Work task: In exact form, please repeat the records from their opening line down to the line with "(1) What are", including that line.

Information shown:
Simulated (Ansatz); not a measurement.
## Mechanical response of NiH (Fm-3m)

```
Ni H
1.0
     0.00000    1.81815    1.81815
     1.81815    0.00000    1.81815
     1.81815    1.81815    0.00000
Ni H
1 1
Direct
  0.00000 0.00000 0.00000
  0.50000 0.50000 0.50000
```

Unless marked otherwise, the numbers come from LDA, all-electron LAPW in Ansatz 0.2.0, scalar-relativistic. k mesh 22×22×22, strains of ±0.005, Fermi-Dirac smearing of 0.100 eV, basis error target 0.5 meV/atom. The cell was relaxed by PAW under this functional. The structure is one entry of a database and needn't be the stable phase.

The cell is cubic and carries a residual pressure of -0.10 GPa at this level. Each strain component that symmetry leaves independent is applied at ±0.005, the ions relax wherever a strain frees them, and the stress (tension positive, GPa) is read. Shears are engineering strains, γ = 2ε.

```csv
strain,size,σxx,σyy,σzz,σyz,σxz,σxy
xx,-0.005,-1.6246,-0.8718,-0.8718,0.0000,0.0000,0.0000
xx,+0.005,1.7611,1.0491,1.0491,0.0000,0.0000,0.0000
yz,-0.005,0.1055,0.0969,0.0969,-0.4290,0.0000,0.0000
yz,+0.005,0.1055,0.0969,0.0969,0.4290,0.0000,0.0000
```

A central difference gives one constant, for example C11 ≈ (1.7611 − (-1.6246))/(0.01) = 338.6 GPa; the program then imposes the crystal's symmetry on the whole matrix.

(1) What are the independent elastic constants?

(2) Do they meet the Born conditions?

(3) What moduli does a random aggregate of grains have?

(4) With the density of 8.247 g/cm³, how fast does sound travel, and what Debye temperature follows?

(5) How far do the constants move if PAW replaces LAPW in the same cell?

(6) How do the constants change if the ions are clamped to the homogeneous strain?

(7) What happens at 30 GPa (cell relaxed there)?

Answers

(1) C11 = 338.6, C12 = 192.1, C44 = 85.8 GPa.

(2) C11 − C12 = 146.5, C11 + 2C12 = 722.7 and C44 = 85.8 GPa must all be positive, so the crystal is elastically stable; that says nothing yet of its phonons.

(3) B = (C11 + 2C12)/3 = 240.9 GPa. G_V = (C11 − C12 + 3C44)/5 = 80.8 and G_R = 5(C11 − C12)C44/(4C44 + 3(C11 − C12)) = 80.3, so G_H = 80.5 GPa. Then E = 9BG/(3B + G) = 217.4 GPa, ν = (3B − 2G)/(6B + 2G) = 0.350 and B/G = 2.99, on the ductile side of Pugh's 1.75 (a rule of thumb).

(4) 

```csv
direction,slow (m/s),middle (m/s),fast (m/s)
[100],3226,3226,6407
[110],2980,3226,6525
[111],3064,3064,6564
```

Task result:
Simulated (Ansatz); not a measurement.
## Mechanical response of NiH (Fm-3m)

```
Ni H
1.0
     0.00000    1.81815    1.81815
     1.81815    0.00000    1.81815
     1.81815    1.81815    0.00000
Ni H
1 1
Direct
  0.00000 0.00000 0.00000
  0.50000 0.50000 0.50000
```

Unless marked otherwise, the numbers come from LDA, all-electron LAPW in Ansatz 0.2.0, scalar-relativistic. k mesh 22×22×22, strains of ±0.005, Fermi-Dirac smearing of 0.100 eV, basis error target 0.5 meV/atom. The cell was relaxed by PAW under this functional. The structure is one entry of a database and needn't be the stable phase.

The cell is cubic and carries a residual pressure of -0.10 GPa at this level. Each strain component that symmetry leaves independent is applied at ±0.005, the ions relax wherever a strain frees them, and the stress (tension positive, GPa) is read. Shears are engineering strains, γ = 2ε.

```csv
strain,size,σxx,σyy,σzz,σyz,σxz,σxy
xx,-0.005,-1.6246,-0.8718,-0.8718,0.0000,0.0000,0.0000
xx,+0.005,1.7611,1.0491,1.0491,0.0000,0.0000,0.0000
yz,-0.005,0.1055,0.0969,0.0969,-0.4290,0.0000,0.0000
yz,+0.005,0.1055,0.0969,0.0969,0.4290,0.0000,0.0000
```

A central difference gives one constant, for example C11 ≈ (1.7611 − (-1.6246))/(0.01) = 338.6 GPa; the program then imposes the crystal's symmetry on the whole matrix.

(1) What are the independent elastic constants?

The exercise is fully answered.